>>>

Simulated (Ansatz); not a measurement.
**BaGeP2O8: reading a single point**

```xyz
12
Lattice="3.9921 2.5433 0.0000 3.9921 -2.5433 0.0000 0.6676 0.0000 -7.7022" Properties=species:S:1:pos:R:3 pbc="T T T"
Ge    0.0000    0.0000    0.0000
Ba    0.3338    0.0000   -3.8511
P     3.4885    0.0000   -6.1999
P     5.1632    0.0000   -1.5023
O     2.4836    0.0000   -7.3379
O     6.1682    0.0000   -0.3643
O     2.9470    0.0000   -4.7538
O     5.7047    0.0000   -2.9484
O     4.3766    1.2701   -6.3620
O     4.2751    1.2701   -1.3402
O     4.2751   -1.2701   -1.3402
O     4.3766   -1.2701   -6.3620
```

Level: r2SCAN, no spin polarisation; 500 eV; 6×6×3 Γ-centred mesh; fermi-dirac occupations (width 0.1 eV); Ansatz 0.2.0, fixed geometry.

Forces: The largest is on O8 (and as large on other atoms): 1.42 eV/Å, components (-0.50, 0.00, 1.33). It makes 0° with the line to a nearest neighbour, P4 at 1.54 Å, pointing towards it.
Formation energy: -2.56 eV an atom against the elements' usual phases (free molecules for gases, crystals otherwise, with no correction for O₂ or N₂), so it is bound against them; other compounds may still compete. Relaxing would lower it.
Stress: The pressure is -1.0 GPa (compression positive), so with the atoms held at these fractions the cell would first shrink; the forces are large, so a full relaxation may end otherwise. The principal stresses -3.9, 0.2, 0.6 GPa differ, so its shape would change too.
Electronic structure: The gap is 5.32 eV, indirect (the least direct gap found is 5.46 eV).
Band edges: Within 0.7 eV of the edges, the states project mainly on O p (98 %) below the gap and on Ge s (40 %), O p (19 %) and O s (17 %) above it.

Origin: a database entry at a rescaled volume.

<<<

## ASSIGNMENT
Give back exactly the lines of the listing above that run from the line with "Stress: The pressure" to the line with "Electronic structure: The", inclusive.

## RESPONSE
Stress: The pressure is -1.0 GPa (compression positive), so with the atoms held at these fractions the cell would first shrink; the forces are large, so a full relaxation may end otherwise. The principal stresses -3.9, 0.2, 0.6 GPa differ, so its shape would change too.
Electronic structure: The gap is 5.32 eV, indirect (the least direct gap found is 5.46 eV).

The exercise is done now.